ACTION ITEM — Your reply should be the full listing, copied exactly.

***** ENTRIES PROVIDED
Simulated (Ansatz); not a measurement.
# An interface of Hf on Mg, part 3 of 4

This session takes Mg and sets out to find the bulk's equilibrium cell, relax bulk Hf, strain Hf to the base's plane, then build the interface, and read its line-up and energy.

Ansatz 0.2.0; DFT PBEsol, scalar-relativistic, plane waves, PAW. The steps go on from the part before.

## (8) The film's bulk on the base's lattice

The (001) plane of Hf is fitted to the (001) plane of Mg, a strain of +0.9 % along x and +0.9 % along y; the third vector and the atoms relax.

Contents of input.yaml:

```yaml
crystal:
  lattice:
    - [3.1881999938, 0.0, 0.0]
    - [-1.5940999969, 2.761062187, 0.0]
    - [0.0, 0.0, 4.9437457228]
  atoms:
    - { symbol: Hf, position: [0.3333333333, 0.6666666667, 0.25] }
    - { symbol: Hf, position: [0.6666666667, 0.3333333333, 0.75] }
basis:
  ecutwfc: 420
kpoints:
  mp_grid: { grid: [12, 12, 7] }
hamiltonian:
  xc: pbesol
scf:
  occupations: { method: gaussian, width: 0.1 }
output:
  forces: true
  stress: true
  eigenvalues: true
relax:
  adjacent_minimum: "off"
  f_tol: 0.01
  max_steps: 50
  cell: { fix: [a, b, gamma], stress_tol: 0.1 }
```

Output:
**********

REPLY —
Simulated (Ansatz); not a measurement.
# An interface of Hf on Mg, part 3 of 4

This session takes Mg and sets out to find the bulk's equilibrium cell, relax bulk Hf, strain Hf to the base's plane, then build the interface, and read its line-up and energy.

Ansatz 0.2.0; DFT PBEsol, scalar-relativistic, plane waves, PAW. The steps go on from the part before.

## (8) The film's bulk on the base's lattice

The (001) plane of Hf is fitted to the (001) plane of Mg, a strain of +0.9 % along x and +0.9 % along y; the third vector and the atoms relax.

Contents of input.yaml:

```yaml
crystal:
  lattice:
    - [3.1881999938, 0.0, 0.0]
    - [-1.5940999969, 2.761062187, 0.0]
    - [0.0, 0.0, 4.9437457228]
  atoms:
    - { symbol: Hf, position: [0.3333333333, 0.6666666667, 0.25] }
    - { symbol: Hf, position: [0.6666666667, 0.3333333333, 0.75] }
basis:
  ecutwfc: 420
kpoints:
  mp_grid: { grid: [12, 12, 7] }
hamiltonian:
  xc: pbesol
scf:
  occupations: { method: gaussian, width: 0.1 }
output:
  forces: true
  stress: true
  eigenvalues: true
relax:
  adjacent_minimum: "off"
  f_tol: 0.01
  max_steps: 50
  cell: { fix: [a, b, gamma], stress_tol: 0.1 }
```

Output:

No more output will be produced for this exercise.